== Segment start ==
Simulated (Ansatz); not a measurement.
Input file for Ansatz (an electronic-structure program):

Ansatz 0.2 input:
== Segment end ==

WORK REQUEST: Line by line, set down the material exactly as given.

TASK RESPONSE:
Simulated (Ansatz); not a measurement.
Input file for Ansatz (an electronic-structure program):

Ansatz 0.2 input:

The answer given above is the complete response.